- [Source data]
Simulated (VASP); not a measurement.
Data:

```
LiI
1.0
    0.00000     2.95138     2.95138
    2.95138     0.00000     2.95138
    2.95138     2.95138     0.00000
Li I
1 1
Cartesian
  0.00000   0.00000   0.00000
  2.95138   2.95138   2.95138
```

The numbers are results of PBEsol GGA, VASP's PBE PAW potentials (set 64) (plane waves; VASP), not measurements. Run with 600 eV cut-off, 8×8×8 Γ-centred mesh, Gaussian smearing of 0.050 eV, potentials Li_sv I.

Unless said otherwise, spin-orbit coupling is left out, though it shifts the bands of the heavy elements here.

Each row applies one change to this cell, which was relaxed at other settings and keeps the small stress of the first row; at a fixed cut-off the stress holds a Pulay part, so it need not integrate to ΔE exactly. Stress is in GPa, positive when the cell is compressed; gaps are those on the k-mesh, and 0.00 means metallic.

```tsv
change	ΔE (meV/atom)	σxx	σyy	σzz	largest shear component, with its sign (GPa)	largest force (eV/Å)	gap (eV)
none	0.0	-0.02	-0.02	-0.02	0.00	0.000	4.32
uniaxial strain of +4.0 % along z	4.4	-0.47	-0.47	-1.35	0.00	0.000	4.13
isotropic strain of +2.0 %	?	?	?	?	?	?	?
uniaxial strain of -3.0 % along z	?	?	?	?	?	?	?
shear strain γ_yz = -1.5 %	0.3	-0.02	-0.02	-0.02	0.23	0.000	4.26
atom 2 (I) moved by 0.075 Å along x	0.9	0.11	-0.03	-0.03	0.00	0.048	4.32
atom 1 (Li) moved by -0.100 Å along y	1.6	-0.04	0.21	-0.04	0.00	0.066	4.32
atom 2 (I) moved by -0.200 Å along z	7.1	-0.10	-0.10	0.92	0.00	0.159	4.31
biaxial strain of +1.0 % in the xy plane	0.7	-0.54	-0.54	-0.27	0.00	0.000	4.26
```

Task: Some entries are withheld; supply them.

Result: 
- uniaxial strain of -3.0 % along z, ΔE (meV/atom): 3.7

- [Work request]
In the data above, repeat exactly each line from the first through the line that contains "Unless said otherwise, spin-orbit", and give nothing else.

- [Response]
Simulated (VASP); not a measurement.
Data:

```
LiI
1.0
    0.00000     2.95138     2.95138
    2.95138     0.00000     2.95138
    2.95138     2.95138     0.00000
Li I
1 1
Cartesian
  0.00000   0.00000   0.00000
  2.95138   2.95138   2.95138
```

The numbers are results of PBEsol GGA, VASP's PBE PAW potentials (set 64) (plane waves; VASP), not measurements. Run with 600 eV cut-off, 8×8×8 Γ-centred mesh, Gaussian smearing of 0.050 eV, potentials Li_sv I.

Unless said otherwise, spin-orbit coupling is left out, though it shifts the bands of the heavy elements here.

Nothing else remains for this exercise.